______

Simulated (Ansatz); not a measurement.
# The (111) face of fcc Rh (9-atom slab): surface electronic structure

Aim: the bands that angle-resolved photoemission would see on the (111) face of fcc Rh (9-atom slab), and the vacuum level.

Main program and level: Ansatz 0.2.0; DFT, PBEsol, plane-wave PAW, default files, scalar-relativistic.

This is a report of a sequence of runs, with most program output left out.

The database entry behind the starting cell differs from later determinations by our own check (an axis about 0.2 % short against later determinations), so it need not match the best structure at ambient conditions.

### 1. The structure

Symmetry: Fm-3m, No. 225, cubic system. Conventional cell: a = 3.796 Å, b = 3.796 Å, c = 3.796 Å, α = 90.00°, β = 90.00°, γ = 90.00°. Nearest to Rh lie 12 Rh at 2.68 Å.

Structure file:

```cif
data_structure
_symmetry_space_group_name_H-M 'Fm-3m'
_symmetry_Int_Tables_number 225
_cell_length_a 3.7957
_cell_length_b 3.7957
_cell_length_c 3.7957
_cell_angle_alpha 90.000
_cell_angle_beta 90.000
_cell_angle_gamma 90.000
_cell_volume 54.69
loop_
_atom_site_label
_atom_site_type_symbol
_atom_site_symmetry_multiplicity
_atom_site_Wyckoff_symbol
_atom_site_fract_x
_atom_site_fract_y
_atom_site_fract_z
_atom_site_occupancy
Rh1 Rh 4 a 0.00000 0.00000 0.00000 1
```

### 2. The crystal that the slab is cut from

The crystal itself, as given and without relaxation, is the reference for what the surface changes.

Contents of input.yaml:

______

## TASK ITEM
Output the full set of entries exactly as they were given.

## EXPECTED ANSWER
Simulated (Ansatz); not a measurement.
# The (111) face of fcc Rh (9-atom slab): surface electronic structure

Aim: the bands that angle-resolved photoemission would see on the (111) face of fcc Rh (9-atom slab), and the vacuum level.

Main program and level: Ansatz 0.2.0; DFT, PBEsol, plane-wave PAW, default files, scalar-relativistic.

This is a report of a sequence of runs, with most program output left out.

The database entry behind the starting cell differs from later determinations by our own check (an axis about 0.2 % short against later determinations), so it need not match the best structure at ambient conditions.

### 1. The structure

Symmetry: Fm-3m, No. 225, cubic system. Conventional cell: a = 3.796 Å, b = 3.796 Å, c = 3.796 Å, α = 90.00°, β = 90.00°, γ = 90.00°. Nearest to Rh lie 12 Rh at 2.68 Å.

Structure file:

```cif
data_structure
_symmetry_space_group_name_H-M 'Fm-3m'
_symmetry_Int_Tables_number 225
_cell_length_a 3.7957
_cell_length_b 3.7957
_cell_length_c 3.7957
_cell_angle_alpha 90.000
_cell_angle_beta 90.000
_cell_angle_gamma 90.000
_cell_volume 54.69
loop_
_atom_site_label
_atom_site_type_symbol
_atom_site_symmetry_multiplicity
_atom_site_Wyckoff_symbol
_atom_site_fract_x
_atom_site_fract_y
_atom_site_fract_z
_atom_site_occupancy
Rh1 Rh 4 a 0.00000 0.00000 0.00000 1
```

### 2. The crystal that the slab is cut from

The crystal itself, as given and without relaxation, is the reference for what the surface changes.

Contents of input.yaml:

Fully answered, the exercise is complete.